● **Given entries**:
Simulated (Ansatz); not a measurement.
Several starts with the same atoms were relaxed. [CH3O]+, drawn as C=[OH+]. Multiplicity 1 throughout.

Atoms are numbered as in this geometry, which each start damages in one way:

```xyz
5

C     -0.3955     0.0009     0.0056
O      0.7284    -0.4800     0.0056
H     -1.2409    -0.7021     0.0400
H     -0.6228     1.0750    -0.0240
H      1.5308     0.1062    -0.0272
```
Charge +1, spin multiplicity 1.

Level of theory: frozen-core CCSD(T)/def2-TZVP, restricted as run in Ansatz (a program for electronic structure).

● **Work instruction**:
The reply should hold only the lines from the beginning of the listing to the line with "Charge +1, spin multiplicity 1.", both ends included, unchanged.

● **Written response**:
Simulated (Ansatz); not a measurement.
Several starts with the same atoms were relaxed. [CH3O]+, drawn as C=[OH+]. Multiplicity 1 throughout.

Atoms are numbered as in this geometry, which each start damages in one way:

```xyz
5

C     -0.3955     0.0009     0.0056
O      0.7284    -0.4800     0.0056
H     -1.2409    -0.7021     0.0400
H     -0.6228     1.0750    -0.0240
H      1.5308     0.1062    -0.0272
```
Charge +1, spin multiplicity 1.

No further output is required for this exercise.